▸ Exercise
The answer must be an exact copy of every entry.

================================
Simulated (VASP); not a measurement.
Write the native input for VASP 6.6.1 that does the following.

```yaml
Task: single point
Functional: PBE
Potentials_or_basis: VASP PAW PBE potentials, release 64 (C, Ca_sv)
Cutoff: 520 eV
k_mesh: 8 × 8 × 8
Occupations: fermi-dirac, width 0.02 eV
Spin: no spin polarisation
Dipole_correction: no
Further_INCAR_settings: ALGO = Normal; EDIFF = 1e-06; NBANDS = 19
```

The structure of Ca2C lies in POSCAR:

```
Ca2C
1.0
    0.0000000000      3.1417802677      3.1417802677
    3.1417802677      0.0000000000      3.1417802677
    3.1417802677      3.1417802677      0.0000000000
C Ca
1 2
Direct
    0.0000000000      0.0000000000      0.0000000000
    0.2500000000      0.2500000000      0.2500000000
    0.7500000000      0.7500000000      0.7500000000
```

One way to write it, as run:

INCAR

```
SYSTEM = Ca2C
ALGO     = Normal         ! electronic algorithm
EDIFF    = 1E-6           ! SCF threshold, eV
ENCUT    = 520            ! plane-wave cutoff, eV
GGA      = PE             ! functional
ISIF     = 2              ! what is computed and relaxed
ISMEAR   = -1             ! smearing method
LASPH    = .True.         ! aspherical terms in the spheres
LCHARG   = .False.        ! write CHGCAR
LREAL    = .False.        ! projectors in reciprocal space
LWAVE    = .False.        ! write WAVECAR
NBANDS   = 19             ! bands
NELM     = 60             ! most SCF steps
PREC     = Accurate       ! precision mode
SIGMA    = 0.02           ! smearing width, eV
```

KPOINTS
================================

▸ Answer box
Simulated (VASP); not a measurement.
Write the native input for VASP 6.6.1 that does the following.

```yaml
Task: single point
Functional: PBE
Potentials_or_basis: VASP PAW PBE potentials, release 64 (C, Ca_sv)
Cutoff: 520 eV
k_mesh: 8 × 8 × 8
Occupations: fermi-dirac, width 0.02 eV
Spin: no spin polarisation
Dipole_correction: no
Further_INCAR_settings: ALGO = Normal; EDIFF = 1e-06; NBANDS = 19
```

The structure of Ca2C lies in POSCAR:

```
Ca2C
1.0
    0.0000000000      3.1417802677      3.1417802677
    3.1417802677      0.0000000000      3.1417802677
    3.1417802677      3.1417802677      0.0000000000
C Ca
1 2
Direct
    0.0000000000      0.0000000000      0.0000000000
    0.2500000000      0.2500000000      0.2500000000
    0.7500000000      0.7500000000      0.7500000000
```

One way to write it, as run:

INCAR

```
SYSTEM = Ca2C
ALGO     = Normal         ! electronic algorithm
EDIFF    = 1E-6           ! SCF threshold, eV
ENCUT    = 520            ! plane-wave cutoff, eV
GGA      = PE             ! functional
ISIF     = 2              ! what is computed and relaxed
ISMEAR   = -1             ! smearing method
LASPH    = .True.         ! aspherical terms in the spheres
LCHARG   = .False.        ! write CHGCAR
LREAL    = .False.        ! projectors in reciprocal space
LWAVE    = .False.        ! write WAVECAR
NBANDS   = 19             ! bands
NELM     = 60             ! most SCF steps
PREC     = Accurate       ! precision mode
SIGMA    = 0.02           ! smearing width, eV
```

KPOINTS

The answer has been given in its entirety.